WORK ITEM ▸
Read the records and write them out again exactly.

EXTRACTED RECORDS ▸
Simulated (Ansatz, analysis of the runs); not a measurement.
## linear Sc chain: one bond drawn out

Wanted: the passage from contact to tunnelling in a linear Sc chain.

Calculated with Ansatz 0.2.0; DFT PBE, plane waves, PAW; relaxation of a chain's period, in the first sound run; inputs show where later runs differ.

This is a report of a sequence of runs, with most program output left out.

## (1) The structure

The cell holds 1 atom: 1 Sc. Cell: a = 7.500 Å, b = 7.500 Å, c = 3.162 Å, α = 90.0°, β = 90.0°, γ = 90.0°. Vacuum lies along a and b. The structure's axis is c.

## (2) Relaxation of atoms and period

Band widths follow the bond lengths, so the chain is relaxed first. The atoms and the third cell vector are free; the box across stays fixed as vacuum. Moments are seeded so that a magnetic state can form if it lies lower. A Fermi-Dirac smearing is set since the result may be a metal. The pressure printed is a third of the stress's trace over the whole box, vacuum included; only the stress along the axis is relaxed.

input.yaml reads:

WRITTEN RESPONSE ▸
Simulated (Ansatz, analysis of the runs); not a measurement.
## linear Sc chain: one bond drawn out

Wanted: the passage from contact to tunnelling in a linear Sc chain.

Calculated with Ansatz 0.2.0; DFT PBE, plane waves, PAW; relaxation of a chain's period, in the first sound run; inputs show where later runs differ.

This is a report of a sequence of runs, with most program output left out.

## (1) The structure

The cell holds 1 atom: 1 Sc. Cell: a = 7.500 Å, b = 7.500 Å, c = 3.162 Å, α = 90.0°, β = 90.0°, γ = 90.0°. Vacuum lies along a and b. The structure's axis is c.

## (2) Relaxation of atoms and period

Band widths follow the bond lengths, so the chain is relaxed first. The atoms and the third cell vector are free; the box across stays fixed as vacuum. Moments are seeded so that a magnetic state can form if it lies lower. A Fermi-Dirac smearing is set since the result may be a metal. The pressure printed is a third of the stress's trace over the whole box, vacuum included; only the stress along the axis is relaxed.

input.yaml reads:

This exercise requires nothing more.